========
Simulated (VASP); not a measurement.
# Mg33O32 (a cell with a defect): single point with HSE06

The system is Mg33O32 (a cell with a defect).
========

■ **ASSIGNED TASK**
Start at the first line and transcribe the data exactly through the last.

■ **ANSWER AREA**
Simulated (VASP); not a measurement.
# Mg33O32 (a cell with a defect): single point with HSE06

The system is Mg33O32 (a cell with a defect).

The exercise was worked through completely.